Study material:
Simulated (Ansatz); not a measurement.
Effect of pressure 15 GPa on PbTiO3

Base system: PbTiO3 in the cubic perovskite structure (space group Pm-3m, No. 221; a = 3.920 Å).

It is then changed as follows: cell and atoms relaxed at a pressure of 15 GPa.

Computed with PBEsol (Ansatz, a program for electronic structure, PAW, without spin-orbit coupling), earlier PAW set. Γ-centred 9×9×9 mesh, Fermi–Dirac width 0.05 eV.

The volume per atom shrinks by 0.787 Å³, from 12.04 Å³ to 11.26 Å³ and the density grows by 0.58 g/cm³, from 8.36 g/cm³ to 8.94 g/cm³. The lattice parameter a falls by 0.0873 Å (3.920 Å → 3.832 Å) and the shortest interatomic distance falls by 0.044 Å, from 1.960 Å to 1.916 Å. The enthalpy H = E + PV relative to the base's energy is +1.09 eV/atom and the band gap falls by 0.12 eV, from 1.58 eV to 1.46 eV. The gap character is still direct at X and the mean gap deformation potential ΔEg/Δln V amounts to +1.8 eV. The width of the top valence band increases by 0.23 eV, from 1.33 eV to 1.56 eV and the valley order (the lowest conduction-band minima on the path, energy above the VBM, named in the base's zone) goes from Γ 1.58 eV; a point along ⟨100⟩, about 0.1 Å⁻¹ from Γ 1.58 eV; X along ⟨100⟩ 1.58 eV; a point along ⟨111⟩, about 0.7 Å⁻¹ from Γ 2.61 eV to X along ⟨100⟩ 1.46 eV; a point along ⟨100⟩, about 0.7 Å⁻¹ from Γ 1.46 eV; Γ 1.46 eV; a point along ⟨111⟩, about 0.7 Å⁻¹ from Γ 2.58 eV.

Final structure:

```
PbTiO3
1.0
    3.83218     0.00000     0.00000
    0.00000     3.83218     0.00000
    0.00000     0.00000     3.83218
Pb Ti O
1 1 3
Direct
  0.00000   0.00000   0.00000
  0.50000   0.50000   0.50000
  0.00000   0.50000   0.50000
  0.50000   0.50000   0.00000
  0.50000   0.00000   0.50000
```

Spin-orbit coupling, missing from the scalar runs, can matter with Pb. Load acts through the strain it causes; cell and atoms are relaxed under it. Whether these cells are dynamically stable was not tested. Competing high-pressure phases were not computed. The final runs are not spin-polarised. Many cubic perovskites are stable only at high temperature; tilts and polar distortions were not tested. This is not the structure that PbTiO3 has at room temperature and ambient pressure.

Activity:
Lines from the beginning of the data above through the line containing "Computed with PBEsol" are to be returned exactly, and no others.

Task answer:
Simulated (Ansatz); not a measurement.
Effect of pressure 15 GPa on PbTiO3

Base system: PbTiO3 in the cubic perovskite structure (space group Pm-3m, No. 221; a = 3.920 Å).

It is then changed as follows: cell and atoms relaxed at a pressure of 15 GPa.

Computed with PBEsol (Ansatz, a program for electronic structure, PAW, without spin-orbit coupling), earlier PAW set. Γ-centred 9×9×9 mesh, Fermi–Dirac width 0.05 eV.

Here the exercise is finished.